* [ACTION ITEM] Here is the task for the records below: repeat exactly the lines from the one with "(Si, Ir, O)" to the one with "-8.64 | 41.58 |", both included, and nothing else.

* [INFORMATION PROVIDED]
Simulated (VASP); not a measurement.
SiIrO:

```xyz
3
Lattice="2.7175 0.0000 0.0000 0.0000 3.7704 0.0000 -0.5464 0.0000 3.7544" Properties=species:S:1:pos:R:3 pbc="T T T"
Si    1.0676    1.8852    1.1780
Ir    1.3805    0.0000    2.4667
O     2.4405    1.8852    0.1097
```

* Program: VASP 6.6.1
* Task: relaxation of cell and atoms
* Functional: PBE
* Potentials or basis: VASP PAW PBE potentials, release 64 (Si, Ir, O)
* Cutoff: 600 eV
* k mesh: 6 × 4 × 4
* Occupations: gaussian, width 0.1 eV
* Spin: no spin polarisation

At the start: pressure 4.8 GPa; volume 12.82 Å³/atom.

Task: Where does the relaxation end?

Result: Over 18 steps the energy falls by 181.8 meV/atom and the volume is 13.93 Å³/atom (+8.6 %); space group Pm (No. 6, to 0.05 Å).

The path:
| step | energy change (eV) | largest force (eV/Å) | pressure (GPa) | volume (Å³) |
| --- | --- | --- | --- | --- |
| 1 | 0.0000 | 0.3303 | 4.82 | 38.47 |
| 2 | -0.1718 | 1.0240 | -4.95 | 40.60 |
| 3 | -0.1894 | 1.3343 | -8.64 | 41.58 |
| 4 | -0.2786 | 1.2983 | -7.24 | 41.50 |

* [EXERCISE RESPONSE]
* Potentials or basis: VASP PAW PBE potentials, release 64 (Si, Ir, O)
* Cutoff: 600 eV
* k mesh: 6 × 4 × 4
* Occupations: gaussian, width 0.1 eV
* Spin: no spin polarisation

At the start: pressure 4.8 GPa; volume 12.82 Å³/atom.

Task: Where does the relaxation end?

Result: Over 18 steps the energy falls by 181.8 meV/atom and the volume is 13.93 Å³/atom (+8.6 %); space group Pm (No. 6, to 0.05 Å).

The path:
| step | energy change (eV) | largest force (eV/Å) | pressure (GPa) | volume (Å³) |
| --- | --- | --- | --- | --- |
| 1 | 0.0000 | 0.3303 | 4.82 | 38.47 |
| 2 | -0.1718 | 1.0240 | -4.95 | 40.60 |
| 3 | -0.1894 | 1.3343 | -8.64 | 41.58 |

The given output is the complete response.